┄┄┄┄┄┄

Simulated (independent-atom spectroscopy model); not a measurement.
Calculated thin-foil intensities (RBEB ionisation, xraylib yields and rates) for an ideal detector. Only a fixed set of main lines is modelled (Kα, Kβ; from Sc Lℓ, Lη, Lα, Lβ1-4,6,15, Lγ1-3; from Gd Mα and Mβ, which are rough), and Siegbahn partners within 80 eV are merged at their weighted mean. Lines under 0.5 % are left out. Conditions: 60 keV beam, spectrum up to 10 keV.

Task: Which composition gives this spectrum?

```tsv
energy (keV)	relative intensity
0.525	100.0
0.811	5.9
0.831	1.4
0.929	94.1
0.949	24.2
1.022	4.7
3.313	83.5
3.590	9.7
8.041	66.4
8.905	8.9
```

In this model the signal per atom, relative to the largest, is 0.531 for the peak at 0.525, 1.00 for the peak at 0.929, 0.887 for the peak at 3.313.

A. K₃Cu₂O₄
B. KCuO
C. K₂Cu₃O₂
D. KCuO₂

┄┄┄┄┄┄

▸ WORK REQUEST: Your output should match the records above word for word.

▸ PROBLEM SOLUTION:
Simulated (independent-atom spectroscopy model); not a measurement.
Calculated thin-foil intensities (RBEB ionisation, xraylib yields and rates) for an ideal detector. Only a fixed set of main lines is modelled (Kα, Kβ; from Sc Lℓ, Lη, Lα, Lβ1-4,6,15, Lγ1-3; from Gd Mα and Mβ, which are rough), and Siegbahn partners within 80 eV are merged at their weighted mean. Lines under 0.5 % are left out. Conditions: 60 keV beam, spectrum up to 10 keV.

Task: Which composition gives this spectrum?

```tsv
energy (keV)	relative intensity
0.525	100.0
0.811	5.9
0.831	1.4
0.929	94.1
0.949	24.2
1.022	4.7
3.313	83.5
3.590	9.7
8.041	66.4
8.905	8.9
```

In this model the signal per atom, relative to the largest, is 0.531 for the peak at 0.525, 1.00 for the peak at 0.929, 0.887 for the peak at 3.313.

A. K₃Cu₂O₄
B. KCuO
C. K₂Cu₃O₂
D. KCuO₂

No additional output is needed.